============
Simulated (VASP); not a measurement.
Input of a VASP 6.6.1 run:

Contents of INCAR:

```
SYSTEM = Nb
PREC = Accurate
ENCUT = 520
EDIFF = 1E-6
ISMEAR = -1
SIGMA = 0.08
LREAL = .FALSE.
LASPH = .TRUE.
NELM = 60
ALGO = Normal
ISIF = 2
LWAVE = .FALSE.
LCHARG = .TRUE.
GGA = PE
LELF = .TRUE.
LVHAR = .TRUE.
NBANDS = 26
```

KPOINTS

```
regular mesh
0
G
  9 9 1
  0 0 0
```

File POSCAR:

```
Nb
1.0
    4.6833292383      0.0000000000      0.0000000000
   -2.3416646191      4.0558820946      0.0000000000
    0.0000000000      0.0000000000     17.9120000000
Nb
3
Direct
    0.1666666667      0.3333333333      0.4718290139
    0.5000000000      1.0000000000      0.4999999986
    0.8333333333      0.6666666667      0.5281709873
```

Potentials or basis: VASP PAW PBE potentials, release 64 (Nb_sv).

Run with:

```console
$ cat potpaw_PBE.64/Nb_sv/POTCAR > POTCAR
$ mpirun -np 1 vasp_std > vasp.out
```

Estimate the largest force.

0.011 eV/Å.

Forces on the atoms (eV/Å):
============

* Work item
Lines from the beginning of the data above through the line containing "0.011 eV/Å." are to be returned exactly, and no others.

* Exercise answer
Simulated (VASP); not a measurement.
Input of a VASP 6.6.1 run:

Contents of INCAR:

```
SYSTEM = Nb
PREC = Accurate
ENCUT = 520
EDIFF = 1E-6
ISMEAR = -1
SIGMA = 0.08
LREAL = .FALSE.
LASPH = .TRUE.
NELM = 60
ALGO = Normal
ISIF = 2
LWAVE = .FALSE.
LCHARG = .TRUE.
GGA = PE
LELF = .TRUE.
LVHAR = .TRUE.
NBANDS = 26
```

KPOINTS

```
regular mesh
0
G
  9 9 1
  0 0 0
```

File POSCAR:

```
Nb
1.0
    4.6833292383      0.0000000000      0.0000000000
   -2.3416646191      4.0558820946      0.0000000000
    0.0000000000      0.0000000000     17.9120000000
Nb
3
Direct
    0.1666666667      0.3333333333      0.4718290139
    0.5000000000      1.0000000000      0.4999999986
    0.8333333333      0.6666666667      0.5281709873
```

Potentials or basis: VASP PAW PBE potentials, release 64 (Nb_sv).

Run with:

```console
$ cat potpaw_PBE.64/Nb_sv/POTCAR > POTCAR
$ mpirun -np 1 vasp_std > vasp.out
```

Estimate the largest force.

0.011 eV/Å.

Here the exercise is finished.